__________
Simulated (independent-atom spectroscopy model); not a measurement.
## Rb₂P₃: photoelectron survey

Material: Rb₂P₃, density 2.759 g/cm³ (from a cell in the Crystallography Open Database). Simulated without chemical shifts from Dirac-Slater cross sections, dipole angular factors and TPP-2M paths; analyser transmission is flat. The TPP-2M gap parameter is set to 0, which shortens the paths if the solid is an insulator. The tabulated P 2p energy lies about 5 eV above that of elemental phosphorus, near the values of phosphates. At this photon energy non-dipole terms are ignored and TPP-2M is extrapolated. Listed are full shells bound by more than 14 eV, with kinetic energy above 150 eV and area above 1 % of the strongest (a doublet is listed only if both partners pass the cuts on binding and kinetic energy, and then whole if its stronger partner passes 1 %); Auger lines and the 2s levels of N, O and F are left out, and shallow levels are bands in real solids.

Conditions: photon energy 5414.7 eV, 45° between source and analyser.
__________

- **Work request**: Line by line, set the records above down again exactly.

- **Your solution**:
Simulated (independent-atom spectroscopy model); not a measurement.
## Rb₂P₃: photoelectron survey

Material: Rb₂P₃, density 2.759 g/cm³ (from a cell in the Crystallography Open Database). Simulated without chemical shifts from Dirac-Slater cross sections, dipole angular factors and TPP-2M paths; analyser transmission is flat. The TPP-2M gap parameter is set to 0, which shortens the paths if the solid is an insulator. The tabulated P 2p energy lies about 5 eV above that of elemental phosphorus, near the values of phosphates. At this photon energy non-dipole terms are ignored and TPP-2M is extrapolated. Listed are full shells bound by more than 14 eV, with kinetic energy above 150 eV and area above 1 % of the strongest (a doublet is listed only if both partners pass the cuts on binding and kinetic energy, and then whole if its stronger partner passes 1 %); Auger lines and the 2s levels of N, O and F are left out, and shallow levels are bands in real solids.

Conditions: photon energy 5414.7 eV, 45° between source and analyser.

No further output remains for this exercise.